__DATASET EXTRACT__:
+-------+
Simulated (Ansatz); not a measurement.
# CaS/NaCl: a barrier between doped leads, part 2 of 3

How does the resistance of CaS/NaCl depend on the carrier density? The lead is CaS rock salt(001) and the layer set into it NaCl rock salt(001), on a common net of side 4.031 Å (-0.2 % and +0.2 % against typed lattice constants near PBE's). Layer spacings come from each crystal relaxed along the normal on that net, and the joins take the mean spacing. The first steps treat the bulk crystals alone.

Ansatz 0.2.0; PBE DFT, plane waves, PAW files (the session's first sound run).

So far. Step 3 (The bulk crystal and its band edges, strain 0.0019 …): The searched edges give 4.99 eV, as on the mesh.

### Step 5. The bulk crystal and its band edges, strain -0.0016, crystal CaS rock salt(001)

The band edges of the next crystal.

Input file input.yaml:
+-------+

__WORK ITEM__: Please print exactly what appears from the first line of the data through the line with "The band edges of the next crystal.", including both of those lines and nothing past them.

__REPLY__:
Simulated (Ansatz); not a measurement.
# CaS/NaCl: a barrier between doped leads, part 2 of 3

How does the resistance of CaS/NaCl depend on the carrier density? The lead is CaS rock salt(001) and the layer set into it NaCl rock salt(001), on a common net of side 4.031 Å (-0.2 % and +0.2 % against typed lattice constants near PBE's). Layer spacings come from each crystal relaxed along the normal on that net, and the joins take the mean spacing. The first steps treat the bulk crystals alone.

Ansatz 0.2.0; PBE DFT, plane waves, PAW files (the session's first sound run).

So far. Step 3 (The bulk crystal and its band edges, strain 0.0019 …): The searched edges give 4.99 eV, as on the mesh.

### Step 5. The bulk crystal and its band edges, strain -0.0016, crystal CaS rock salt(001)

The band edges of the next crystal.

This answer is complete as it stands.